--------------------
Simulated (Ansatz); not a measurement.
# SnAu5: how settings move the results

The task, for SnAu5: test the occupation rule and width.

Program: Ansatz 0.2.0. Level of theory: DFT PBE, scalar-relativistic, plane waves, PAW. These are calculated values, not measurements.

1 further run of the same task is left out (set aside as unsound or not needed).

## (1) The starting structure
--------------------

» **Work order**
From the first line to the last, copy the records without alteration.

» **Answer section**
Simulated (Ansatz); not a measurement.
# SnAu5: how settings move the results

The task, for SnAu5: test the occupation rule and width.

Program: Ansatz 0.2.0. Level of theory: DFT PBE, scalar-relativistic, plane waves, PAW. These are calculated values, not measurements.

1 further run of the same task is left out (set aside as unsound or not needed).

## (1) The starting structure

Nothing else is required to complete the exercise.